[[ Source material open ]]
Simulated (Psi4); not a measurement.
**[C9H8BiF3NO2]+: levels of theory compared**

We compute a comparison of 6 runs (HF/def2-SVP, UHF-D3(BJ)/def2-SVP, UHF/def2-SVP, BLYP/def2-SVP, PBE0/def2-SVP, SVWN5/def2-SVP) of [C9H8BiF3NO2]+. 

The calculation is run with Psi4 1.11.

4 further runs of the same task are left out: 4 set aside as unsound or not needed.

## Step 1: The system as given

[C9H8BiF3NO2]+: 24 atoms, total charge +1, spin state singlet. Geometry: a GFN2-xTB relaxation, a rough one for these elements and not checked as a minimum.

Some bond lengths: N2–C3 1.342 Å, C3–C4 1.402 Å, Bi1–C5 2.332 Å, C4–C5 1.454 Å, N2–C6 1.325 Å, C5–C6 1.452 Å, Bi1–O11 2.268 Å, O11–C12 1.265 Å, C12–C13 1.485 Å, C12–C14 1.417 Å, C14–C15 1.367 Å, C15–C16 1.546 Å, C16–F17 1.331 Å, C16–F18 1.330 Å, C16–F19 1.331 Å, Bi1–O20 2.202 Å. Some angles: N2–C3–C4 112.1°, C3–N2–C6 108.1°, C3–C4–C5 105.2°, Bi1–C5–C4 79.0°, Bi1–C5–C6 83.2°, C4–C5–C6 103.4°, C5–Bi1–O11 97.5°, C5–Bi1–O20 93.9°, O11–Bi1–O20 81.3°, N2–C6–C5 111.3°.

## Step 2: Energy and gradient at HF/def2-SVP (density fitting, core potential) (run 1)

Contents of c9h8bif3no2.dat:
[[ Source material closed ]]

== Work instruction ==
Using the records above, restate word for word the lines from the one with "[C9H8BiF3NO2]+: 24 atoms, total" through the one with "## Step 2: Energy", both included.

== Your solution ==
[C9H8BiF3NO2]+: 24 atoms, total charge +1, spin state singlet. Geometry: a GFN2-xTB relaxation, a rough one for these elements and not checked as a minimum.

Some bond lengths: N2–C3 1.342 Å, C3–C4 1.402 Å, Bi1–C5 2.332 Å, C4–C5 1.454 Å, N2–C6 1.325 Å, C5–C6 1.452 Å, Bi1–O11 2.268 Å, O11–C12 1.265 Å, C12–C13 1.485 Å, C12–C14 1.417 Å, C14–C15 1.367 Å, C15–C16 1.546 Å, C16–F17 1.331 Å, C16–F18 1.330 Å, C16–F19 1.331 Å, Bi1–O20 2.202 Å. Some angles: N2–C3–C4 112.1°, C3–N2–C6 108.1°, C3–C4–C5 105.2°, Bi1–C5–C4 79.0°, Bi1–C5–C6 83.2°, C4–C5–C6 103.4°, C5–Bi1–O11 97.5°, C5–Bi1–O20 93.9°, O11–Bi1–O20 81.3°, N2–C6–C5 111.3°.

## Step 2: Energy and gradient at HF/def2-SVP (density fitting, core potential) (run 1)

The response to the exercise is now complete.